> [Information shown]:
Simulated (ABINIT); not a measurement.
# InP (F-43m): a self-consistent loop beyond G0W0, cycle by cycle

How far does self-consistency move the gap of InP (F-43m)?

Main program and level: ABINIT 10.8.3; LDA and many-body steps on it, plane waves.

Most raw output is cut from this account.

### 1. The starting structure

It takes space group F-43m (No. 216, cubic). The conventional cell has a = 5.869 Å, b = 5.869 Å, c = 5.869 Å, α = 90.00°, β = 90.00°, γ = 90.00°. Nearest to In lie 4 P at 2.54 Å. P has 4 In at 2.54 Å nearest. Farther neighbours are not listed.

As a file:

> [Task item]: After reading the entries, reproduce every one of them exactly.

> [Solution]:
Simulated (ABINIT); not a measurement.
# InP (F-43m): a self-consistent loop beyond G0W0, cycle by cycle

How far does self-consistency move the gap of InP (F-43m)?

Main program and level: ABINIT 10.8.3; LDA and many-body steps on it, plane waves.

Most raw output is cut from this account.

### 1. The starting structure

It takes space group F-43m (No. 216, cubic). The conventional cell has a = 5.869 Å, b = 5.869 Å, c = 5.869 Å, α = 90.00°, β = 90.00°, γ = 90.00°. Nearest to In lie 4 P at 2.54 Å. P has 4 In at 2.54 Å nearest. Farther neighbours are not listed.

As a file:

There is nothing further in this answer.